Top of Supplied information

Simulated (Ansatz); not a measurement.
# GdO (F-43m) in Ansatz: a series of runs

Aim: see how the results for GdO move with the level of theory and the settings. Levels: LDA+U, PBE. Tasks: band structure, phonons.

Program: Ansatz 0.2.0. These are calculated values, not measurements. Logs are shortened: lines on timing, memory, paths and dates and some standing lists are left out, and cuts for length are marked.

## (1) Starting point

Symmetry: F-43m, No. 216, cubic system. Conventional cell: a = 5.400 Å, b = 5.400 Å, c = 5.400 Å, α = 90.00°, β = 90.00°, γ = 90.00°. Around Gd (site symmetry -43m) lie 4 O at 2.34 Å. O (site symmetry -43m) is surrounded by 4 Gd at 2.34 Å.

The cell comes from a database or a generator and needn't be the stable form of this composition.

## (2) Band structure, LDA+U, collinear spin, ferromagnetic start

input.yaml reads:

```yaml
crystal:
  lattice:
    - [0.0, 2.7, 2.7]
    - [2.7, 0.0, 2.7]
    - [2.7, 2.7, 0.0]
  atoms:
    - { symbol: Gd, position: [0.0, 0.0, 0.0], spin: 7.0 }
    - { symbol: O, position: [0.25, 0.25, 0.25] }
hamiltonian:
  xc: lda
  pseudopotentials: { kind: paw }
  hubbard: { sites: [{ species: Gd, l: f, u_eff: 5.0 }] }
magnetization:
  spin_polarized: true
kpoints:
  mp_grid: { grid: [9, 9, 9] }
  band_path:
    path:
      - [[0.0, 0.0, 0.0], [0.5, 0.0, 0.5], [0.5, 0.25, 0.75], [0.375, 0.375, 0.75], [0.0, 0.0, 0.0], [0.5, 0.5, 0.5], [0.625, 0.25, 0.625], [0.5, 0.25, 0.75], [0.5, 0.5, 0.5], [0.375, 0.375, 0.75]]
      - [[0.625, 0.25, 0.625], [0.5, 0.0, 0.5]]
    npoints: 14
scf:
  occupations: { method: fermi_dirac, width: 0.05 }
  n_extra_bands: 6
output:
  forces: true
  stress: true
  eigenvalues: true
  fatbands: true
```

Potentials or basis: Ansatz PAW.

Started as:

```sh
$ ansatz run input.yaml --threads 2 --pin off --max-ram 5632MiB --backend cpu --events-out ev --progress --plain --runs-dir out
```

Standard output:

Bottom of Supplied information

● Work task: Your answer must be the lines above from the one containing "Symmetry: F-43m, No." to the one containing "The cell comes", both included, restated word for word.

● Task answer:
Symmetry: F-43m, No. 216, cubic system. Conventional cell: a = 5.400 Å, b = 5.400 Å, c = 5.400 Å, α = 90.00°, β = 90.00°, γ = 90.00°. Around Gd (site symmetry -43m) lie 4 O at 2.34 Å. O (site symmetry -43m) is surrounded by 4 Gd at 2.34 Å.

The cell comes from a database or a generator and needn't be the stable form of this composition.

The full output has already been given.